**REQUIRED ACTION:** Every record needs to be set down again without a single difference.

------
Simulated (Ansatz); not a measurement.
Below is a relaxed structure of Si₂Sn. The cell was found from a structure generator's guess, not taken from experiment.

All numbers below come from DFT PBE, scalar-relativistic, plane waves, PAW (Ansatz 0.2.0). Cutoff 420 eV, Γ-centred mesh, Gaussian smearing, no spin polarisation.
------

**EXERCISE RESULT:**
Simulated (Ansatz); not a measurement.
Below is a relaxed structure of Si₂Sn. The cell was found from a structure generator's guess, not taken from experiment.

All numbers below come from DFT PBE, scalar-relativistic, plane waves, PAW (Ansatz 0.2.0). Cutoff 420 eV, Γ-centred mesh, Gaussian smearing, no spin polarisation.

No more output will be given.